### WORK REQUEST
When you find the line with "562 | 5.57 |" among the records below, reproduce it and each line after it exactly, ending with the line with "PBE-D3(BJ): the dispersion".

[Opening GIVEN ENTRIES section]

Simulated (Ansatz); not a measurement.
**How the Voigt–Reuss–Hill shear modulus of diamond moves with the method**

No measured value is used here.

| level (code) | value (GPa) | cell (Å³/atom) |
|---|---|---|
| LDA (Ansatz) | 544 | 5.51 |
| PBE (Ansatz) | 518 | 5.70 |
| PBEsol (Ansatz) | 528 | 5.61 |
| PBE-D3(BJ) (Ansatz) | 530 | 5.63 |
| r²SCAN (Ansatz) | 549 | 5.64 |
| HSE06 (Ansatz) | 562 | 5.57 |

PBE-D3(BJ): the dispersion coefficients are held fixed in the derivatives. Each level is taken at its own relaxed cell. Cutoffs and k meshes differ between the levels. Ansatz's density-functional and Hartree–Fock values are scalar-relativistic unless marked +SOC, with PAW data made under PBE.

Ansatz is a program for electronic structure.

[Closing GIVEN ENTRIES section]

### RESULT
| HSE06 (Ansatz) | 562 | 5.57 |

PBE-D3(BJ): the dispersion coefficients are held fixed in the derivatives. Each level is taken at its own relaxed cell. Cutoffs and k meshes differ between the levels. Ansatz's density-functional and Hartree–Fock values are scalar-relativistic unless marked +SOC, with PAW data made under PBE.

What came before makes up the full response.